▶ _BRIEF_:
Exactly as they appear below, repeat the lines from the one with "11.1 | -4.0 |" through the one with "B0·V0 = 111.4", and no others.

=======

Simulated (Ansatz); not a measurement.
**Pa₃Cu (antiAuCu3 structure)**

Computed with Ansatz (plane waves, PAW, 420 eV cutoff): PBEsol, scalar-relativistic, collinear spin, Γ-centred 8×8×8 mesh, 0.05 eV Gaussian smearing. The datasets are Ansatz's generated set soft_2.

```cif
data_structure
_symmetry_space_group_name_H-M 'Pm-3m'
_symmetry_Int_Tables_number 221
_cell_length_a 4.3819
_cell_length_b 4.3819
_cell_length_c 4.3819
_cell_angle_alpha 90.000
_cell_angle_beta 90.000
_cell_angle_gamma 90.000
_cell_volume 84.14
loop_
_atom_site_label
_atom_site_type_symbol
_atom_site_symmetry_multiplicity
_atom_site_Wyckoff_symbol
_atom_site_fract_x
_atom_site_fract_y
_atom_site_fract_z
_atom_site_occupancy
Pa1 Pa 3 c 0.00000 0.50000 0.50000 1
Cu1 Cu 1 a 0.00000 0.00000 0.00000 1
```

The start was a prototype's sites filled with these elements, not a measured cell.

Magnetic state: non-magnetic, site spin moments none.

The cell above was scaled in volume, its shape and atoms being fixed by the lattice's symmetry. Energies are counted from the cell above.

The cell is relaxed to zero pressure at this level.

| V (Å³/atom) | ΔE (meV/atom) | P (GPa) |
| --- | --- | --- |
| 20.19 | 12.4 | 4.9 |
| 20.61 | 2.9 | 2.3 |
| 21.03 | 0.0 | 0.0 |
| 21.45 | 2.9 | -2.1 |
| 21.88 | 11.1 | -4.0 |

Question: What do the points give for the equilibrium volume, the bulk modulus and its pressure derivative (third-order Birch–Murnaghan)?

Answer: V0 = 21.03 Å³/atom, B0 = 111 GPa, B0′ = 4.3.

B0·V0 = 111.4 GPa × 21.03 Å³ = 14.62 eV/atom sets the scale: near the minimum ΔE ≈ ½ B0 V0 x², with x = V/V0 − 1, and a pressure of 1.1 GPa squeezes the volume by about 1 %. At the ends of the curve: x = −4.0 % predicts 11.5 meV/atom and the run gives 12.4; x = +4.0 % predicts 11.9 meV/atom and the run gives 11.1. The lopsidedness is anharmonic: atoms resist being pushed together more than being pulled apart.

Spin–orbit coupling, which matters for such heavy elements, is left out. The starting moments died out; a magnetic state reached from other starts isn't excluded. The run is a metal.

=======

▶ _EXERCISE SOLUTION_:
| 21.88 | 11.1 | -4.0 |

Question: What do the points give for the equilibrium volume, the bulk modulus and its pressure derivative (third-order Birch–Murnaghan)?

Answer: V0 = 21.03 Å³/atom, B0 = 111 GPa, B0′ = 4.3.

B0·V0 = 111.4 GPa × 21.03 Å³ = 14.62 eV/atom sets the scale: near the minimum ΔE ≈ ½ B0 V0 x², with x = V/V0 − 1, and a pressure of 1.1 GPa squeezes the volume by about 1 %. At the ends of the curve: x = −4.0 % predicts 11.5 meV/atom and the run gives 12.4; x = +4.0 % predicts 11.9 meV/atom and the run gives 11.1. The lopsidedness is anharmonic: atoms resist being pushed together more than being pulled apart.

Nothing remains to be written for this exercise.